> ACTION ITEM: Starting at the top of the entries, restate word for word each line up to and including the one with "## 1. The structure".

> MATERIAL SHOWN:
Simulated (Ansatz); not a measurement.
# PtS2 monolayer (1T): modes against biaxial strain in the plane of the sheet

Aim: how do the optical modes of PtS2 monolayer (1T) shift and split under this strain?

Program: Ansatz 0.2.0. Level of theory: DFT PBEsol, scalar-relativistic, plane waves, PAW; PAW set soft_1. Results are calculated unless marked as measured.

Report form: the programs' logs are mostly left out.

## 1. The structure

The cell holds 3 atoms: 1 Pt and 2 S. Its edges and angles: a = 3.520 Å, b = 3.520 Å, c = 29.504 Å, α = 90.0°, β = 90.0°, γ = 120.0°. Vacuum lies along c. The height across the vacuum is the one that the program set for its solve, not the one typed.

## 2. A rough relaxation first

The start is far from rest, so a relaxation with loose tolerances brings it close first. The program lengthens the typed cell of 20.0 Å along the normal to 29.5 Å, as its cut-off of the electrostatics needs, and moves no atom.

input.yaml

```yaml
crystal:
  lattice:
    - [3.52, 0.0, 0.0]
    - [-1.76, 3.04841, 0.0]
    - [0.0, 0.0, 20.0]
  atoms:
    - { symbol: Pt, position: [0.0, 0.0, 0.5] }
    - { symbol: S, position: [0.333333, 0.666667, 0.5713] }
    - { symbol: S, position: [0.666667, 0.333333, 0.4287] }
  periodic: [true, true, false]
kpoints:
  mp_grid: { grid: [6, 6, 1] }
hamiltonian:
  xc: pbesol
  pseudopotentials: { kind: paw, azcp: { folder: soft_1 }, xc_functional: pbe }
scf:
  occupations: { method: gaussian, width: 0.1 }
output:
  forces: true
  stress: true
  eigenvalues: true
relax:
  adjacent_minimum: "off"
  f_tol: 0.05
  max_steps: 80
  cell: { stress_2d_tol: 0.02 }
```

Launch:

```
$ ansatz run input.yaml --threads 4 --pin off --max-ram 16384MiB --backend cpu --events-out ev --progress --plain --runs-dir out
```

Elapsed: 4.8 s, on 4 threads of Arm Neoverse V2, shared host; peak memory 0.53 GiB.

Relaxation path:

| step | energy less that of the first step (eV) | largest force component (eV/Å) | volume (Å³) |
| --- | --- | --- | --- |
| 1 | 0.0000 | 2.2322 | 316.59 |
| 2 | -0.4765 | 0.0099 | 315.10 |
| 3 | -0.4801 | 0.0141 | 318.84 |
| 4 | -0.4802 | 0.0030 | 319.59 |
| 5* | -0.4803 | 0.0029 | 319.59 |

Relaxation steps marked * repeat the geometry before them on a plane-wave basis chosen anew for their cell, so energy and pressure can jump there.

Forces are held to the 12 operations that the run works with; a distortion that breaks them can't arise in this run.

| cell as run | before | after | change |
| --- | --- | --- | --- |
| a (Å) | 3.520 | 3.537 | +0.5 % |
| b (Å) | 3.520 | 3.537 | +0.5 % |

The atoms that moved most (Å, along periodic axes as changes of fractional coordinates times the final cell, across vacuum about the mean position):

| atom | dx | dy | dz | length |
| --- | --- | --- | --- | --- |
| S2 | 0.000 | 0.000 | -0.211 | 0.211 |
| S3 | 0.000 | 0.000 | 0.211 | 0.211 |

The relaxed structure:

> WRITTEN ANSWER:
Simulated (Ansatz); not a measurement.
# PtS2 monolayer (1T): modes against biaxial strain in the plane of the sheet

Aim: how do the optical modes of PtS2 monolayer (1T) shift and split under this strain?

Program: Ansatz 0.2.0. Level of theory: DFT PBEsol, scalar-relativistic, plane waves, PAW; PAW set soft_1. Results are calculated unless marked as measured.

Report form: the programs' logs are mostly left out.

## 1. The structure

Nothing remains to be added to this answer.